§ ASSIGNED TASK
Your task is to reproduce exactly the lines that run from the beginning of the data through the line where "The start structure" appears.

§ SUPPLIED DATA
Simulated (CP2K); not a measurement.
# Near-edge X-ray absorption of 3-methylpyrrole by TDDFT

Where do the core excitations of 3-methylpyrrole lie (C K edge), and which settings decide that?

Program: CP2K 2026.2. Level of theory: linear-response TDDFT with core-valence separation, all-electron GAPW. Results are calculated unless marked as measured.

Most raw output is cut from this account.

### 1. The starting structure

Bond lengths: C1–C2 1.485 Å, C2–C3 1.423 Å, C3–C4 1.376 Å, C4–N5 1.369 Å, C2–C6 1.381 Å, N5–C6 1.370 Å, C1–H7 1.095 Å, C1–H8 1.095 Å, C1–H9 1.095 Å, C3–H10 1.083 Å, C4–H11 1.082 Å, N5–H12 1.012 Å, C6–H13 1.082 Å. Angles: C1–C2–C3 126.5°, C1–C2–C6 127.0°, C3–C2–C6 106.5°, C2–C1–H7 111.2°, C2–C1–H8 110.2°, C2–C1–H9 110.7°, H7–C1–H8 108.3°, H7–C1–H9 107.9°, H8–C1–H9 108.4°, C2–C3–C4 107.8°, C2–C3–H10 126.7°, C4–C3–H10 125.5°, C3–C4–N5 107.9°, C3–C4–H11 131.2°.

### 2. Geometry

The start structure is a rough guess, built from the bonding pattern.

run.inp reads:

§ RESPONSE BOX
Simulated (CP2K); not a measurement.
# Near-edge X-ray absorption of 3-methylpyrrole by TDDFT

Where do the core excitations of 3-methylpyrrole lie (C K edge), and which settings decide that?

Program: CP2K 2026.2. Level of theory: linear-response TDDFT with core-valence separation, all-electron GAPW. Results are calculated unless marked as measured.

Most raw output is cut from this account.

### 1. The starting structure

Bond lengths: C1–C2 1.485 Å, C2–C3 1.423 Å, C3–C4 1.376 Å, C4–N5 1.369 Å, C2–C6 1.381 Å, N5–C6 1.370 Å, C1–H7 1.095 Å, C1–H8 1.095 Å, C1–H9 1.095 Å, C3–H10 1.083 Å, C4–H11 1.082 Å, N5–H12 1.012 Å, C6–H13 1.082 Å. Angles: C1–C2–C3 126.5°, C1–C2–C6 127.0°, C3–C2–C6 106.5°, C2–C1–H7 111.2°, C2–C1–H8 110.2°, C2–C1–H9 110.7°, H7–C1–H8 108.3°, H7–C1–H9 107.9°, H8–C1–H9 108.4°, C2–C3–C4 107.8°, C2–C3–H10 126.7°, C4–C3–H10 125.5°, C3–C4–N5 107.9°, C3–C4–H11 131.2°.

### 2. Geometry

The start structure is a rough guess, built from the bonding pattern.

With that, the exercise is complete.